§ **Action item**: What you give back should match the listing word for word.

..........
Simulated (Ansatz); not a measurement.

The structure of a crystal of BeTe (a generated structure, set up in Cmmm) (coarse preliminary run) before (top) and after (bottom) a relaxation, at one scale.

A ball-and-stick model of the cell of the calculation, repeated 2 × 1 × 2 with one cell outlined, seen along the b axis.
..........

§ **Exercise response**:
Simulated (Ansatz); not a measurement.

The structure of a crystal of BeTe (a generated structure, set up in Cmmm) (coarse preliminary run) before (top) and after (bottom) a relaxation, at one scale.

A ball-and-stick model of the cell of the calculation, repeated 2 × 1 × 2 with one cell outlined, seen along the b axis.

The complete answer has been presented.